• **Requirement**
From the data below, set down exactly the lines between the one holding "The self-consistent density" and the one holding "This step: DFT, PBE, plane", inclusive, and no others.

• **Entries supplied**
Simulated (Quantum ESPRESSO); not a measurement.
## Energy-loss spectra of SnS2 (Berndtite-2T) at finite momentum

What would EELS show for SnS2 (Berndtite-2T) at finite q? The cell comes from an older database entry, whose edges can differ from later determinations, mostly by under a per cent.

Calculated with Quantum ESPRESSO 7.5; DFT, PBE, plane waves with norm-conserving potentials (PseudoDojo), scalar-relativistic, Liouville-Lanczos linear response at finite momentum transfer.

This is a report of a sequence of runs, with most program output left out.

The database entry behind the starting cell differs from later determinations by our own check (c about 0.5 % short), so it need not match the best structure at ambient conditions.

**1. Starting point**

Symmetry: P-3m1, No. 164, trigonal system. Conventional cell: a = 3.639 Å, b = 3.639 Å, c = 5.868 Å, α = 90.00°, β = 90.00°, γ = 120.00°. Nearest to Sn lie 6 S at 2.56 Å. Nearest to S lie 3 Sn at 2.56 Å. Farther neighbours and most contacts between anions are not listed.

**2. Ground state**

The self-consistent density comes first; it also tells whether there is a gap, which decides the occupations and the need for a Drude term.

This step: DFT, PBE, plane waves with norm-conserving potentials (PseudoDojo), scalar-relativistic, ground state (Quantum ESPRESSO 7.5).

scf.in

• **Answer area**
The self-consistent density comes first; it also tells whether there is a gap, which decides the occupations and the need for a Drude term.

This step: DFT, PBE, plane waves with norm-conserving potentials (PseudoDojo), scalar-relativistic, ground state (Quantum ESPRESSO 7.5).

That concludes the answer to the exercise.